** WORK INSTRUCTION **
Set down the whole listing verbatim.

** RAW DATA **
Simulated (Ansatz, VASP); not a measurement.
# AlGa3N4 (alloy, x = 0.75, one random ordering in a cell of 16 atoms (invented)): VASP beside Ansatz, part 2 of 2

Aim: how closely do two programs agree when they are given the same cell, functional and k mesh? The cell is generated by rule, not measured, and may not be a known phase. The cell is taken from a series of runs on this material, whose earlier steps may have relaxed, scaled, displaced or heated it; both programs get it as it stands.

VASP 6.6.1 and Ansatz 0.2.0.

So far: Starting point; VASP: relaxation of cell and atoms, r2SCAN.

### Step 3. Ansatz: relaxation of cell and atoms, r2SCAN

** TASK RESULT **
Simulated (Ansatz, VASP); not a measurement.
# AlGa3N4 (alloy, x = 0.75, one random ordering in a cell of 16 atoms (invented)): VASP beside Ansatz, part 2 of 2

Aim: how closely do two programs agree when they are given the same cell, functional and k mesh? The cell is generated by rule, not measured, and may not be a known phase. The cell is taken from a series of runs on this material, whose earlier steps may have relaxed, scaled, displaced or heated it; both programs get it as it stands.

VASP 6.6.1 and Ansatz 0.2.0.

So far: Starting point; VASP: relaxation of cell and atoms, r2SCAN.

### Step 3. Ansatz: relaxation of cell and atoms, r2SCAN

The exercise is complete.